** Opening Given entries block **

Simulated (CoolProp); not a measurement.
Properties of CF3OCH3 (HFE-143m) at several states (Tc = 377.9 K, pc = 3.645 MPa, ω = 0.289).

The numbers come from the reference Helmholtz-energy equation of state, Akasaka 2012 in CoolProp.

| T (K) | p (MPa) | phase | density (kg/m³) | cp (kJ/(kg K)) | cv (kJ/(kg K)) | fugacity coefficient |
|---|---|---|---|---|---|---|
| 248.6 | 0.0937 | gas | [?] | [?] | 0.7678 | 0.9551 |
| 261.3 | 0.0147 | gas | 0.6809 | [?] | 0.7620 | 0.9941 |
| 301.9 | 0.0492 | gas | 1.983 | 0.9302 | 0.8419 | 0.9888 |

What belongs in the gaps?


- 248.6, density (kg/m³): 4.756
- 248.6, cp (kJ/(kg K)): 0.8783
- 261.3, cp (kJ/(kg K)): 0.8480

** Closing Given entries block **

(Assignment):
Each line from the first line of the listing through the line with "The numbers come" must be output exactly, both ends included, and no other line may appear.

(Answer box):
Simulated (CoolProp); not a measurement.
Properties of CF3OCH3 (HFE-143m) at several states (Tc = 377.9 K, pc = 3.645 MPa, ω = 0.289).

The numbers come from the reference Helmholtz-energy equation of state, Akasaka 2012 in CoolProp.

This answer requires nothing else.